**BRIEF**
Write out the whole listing word for word.

═══ SUPPLIED INFORMATION

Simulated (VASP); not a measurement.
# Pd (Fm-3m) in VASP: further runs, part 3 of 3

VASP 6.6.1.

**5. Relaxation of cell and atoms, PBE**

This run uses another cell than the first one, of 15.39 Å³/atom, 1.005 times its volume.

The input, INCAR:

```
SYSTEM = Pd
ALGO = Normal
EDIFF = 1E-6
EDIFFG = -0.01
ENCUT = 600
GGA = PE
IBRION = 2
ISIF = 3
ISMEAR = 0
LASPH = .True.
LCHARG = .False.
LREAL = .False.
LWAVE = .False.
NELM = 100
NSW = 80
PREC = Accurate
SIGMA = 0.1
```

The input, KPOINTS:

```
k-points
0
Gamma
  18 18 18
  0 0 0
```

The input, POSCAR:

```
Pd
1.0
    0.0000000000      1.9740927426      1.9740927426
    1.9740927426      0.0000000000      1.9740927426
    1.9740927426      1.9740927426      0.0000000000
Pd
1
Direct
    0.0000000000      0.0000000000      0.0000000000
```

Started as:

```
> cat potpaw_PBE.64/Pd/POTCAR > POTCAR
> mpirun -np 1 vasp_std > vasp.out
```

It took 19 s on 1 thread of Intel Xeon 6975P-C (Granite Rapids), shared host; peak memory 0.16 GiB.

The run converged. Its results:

══════

**WRITTEN RESPONSE**
Simulated (VASP); not a measurement.
# Pd (Fm-3m) in VASP: further runs, part 3 of 3

VASP 6.6.1.

**5. Relaxation of cell and atoms, PBE**

This run uses another cell than the first one, of 15.39 Å³/atom, 1.005 times its volume.

The input, INCAR:

```
SYSTEM = Pd
ALGO = Normal
EDIFF = 1E-6
EDIFFG = -0.01
ENCUT = 600
GGA = PE
IBRION = 2
ISIF = 3
ISMEAR = 0
LASPH = .True.
LCHARG = .False.
LREAL = .False.
LWAVE = .False.
NELM = 100
NSW = 80
PREC = Accurate
SIGMA = 0.1
```

The input, KPOINTS:

```
k-points
0
Gamma
  18 18 18
  0 0 0
```

The input, POSCAR:

```
Pd
1.0
    0.0000000000      1.9740927426      1.9740927426
    1.9740927426      0.0000000000      1.9740927426
    1.9740927426      1.9740927426      0.0000000000
Pd
1
Direct
    0.0000000000      0.0000000000      0.0000000000
```

Started as:

```
> cat potpaw_PBE.64/Pd/POTCAR > POTCAR
> mpirun -np 1 vasp_std > vasp.out
```

It took 19 s on 1 thread of Intel Xeon 6975P-C (Granite Rapids), shared host; peak memory 0.16 GiB.

The run converged. Its results:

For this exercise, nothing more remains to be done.